- _Assigned task_: Return, word for word, only the lines of the data below that lie between the line with "Theory: DFT PBE, scalar-relativistic, plane" and the line with "Without a calculation: in", those two lines included.

== Segment start ==
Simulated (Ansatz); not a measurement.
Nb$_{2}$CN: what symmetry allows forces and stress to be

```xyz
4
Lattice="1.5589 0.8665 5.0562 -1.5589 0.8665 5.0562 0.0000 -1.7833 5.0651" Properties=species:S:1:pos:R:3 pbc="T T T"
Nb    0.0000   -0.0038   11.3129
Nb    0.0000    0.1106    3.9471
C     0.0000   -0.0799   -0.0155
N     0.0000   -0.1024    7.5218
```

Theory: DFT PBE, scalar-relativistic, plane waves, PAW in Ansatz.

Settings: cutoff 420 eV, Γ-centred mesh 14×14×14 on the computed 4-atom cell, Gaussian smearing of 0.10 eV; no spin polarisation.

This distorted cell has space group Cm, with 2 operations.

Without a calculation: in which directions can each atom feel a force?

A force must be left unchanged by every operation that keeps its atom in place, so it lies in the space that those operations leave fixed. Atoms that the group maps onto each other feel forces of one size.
== Segment end ==

- _Task response_:
Theory: DFT PBE, scalar-relativistic, plane waves, PAW in Ansatz.

Settings: cutoff 420 eV, Γ-centred mesh 14×14×14 on the computed 4-atom cell, Gaussian smearing of 0.10 eV; no spin polarisation.

This distorted cell has space group Cm, with 2 operations.

Without a calculation: in which directions can each atom feel a force?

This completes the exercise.